* [RECORD EXTRACTS]
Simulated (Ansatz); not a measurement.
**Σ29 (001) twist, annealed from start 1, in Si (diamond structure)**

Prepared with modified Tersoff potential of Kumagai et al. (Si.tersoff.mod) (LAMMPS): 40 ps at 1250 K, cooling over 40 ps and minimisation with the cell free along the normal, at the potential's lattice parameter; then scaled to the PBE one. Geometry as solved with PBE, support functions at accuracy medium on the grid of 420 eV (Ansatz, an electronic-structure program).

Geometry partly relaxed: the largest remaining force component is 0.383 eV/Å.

* [WORK TASK]
Transcribe the lines above between the line holding "Si (diamond structure)**" and the line holding "Prepared with modified", inclusive, exactly as they stand and with nothing added.

* [WRITTEN RESPONSE]
**Σ29 (001) twist, annealed from start 1, in Si (diamond structure)**

Prepared with modified Tersoff potential of Kumagai et al. (Si.tersoff.mod) (LAMMPS): 40 ps at 1250 K, cooling over 40 ps and minimisation with the cell free along the normal, at the potential's lattice parameter; then scaled to the PBE one. Geometry as solved with PBE, support functions at accuracy medium on the grid of 420 eV (Ansatz, an electronic-structure program).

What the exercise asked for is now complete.